#### Work instruction
The first line of the entries below, the line containing "SiF6-2 is the", and every line between them should be repeated exactly, and nothing else.

#### Record excerpts
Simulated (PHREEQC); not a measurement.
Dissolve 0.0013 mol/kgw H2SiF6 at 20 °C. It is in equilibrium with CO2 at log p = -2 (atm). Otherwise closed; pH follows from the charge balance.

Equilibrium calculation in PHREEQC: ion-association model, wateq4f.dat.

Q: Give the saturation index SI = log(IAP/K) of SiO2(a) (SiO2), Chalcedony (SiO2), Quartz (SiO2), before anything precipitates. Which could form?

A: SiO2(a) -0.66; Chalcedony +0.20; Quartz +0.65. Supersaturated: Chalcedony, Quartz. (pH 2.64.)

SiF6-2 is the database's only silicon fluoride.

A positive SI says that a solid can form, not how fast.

#### Worked solution
Simulated (PHREEQC); not a measurement.
Dissolve 0.0013 mol/kgw H2SiF6 at 20 °C. It is in equilibrium with CO2 at log p = -2 (atm). Otherwise closed; pH follows from the charge balance.

Equilibrium calculation in PHREEQC: ion-association model, wateq4f.dat.

Q: Give the saturation index SI = log(IAP/K) of SiO2(a) (SiO2), Chalcedony (SiO2), Quartz (SiO2), before anything precipitates. Which could form?

A: SiO2(a) -0.66; Chalcedony +0.20; Quartz +0.65. Supersaturated: Chalcedony, Quartz. (pH 2.64.)

SiF6-2 is the database's only silicon fluoride.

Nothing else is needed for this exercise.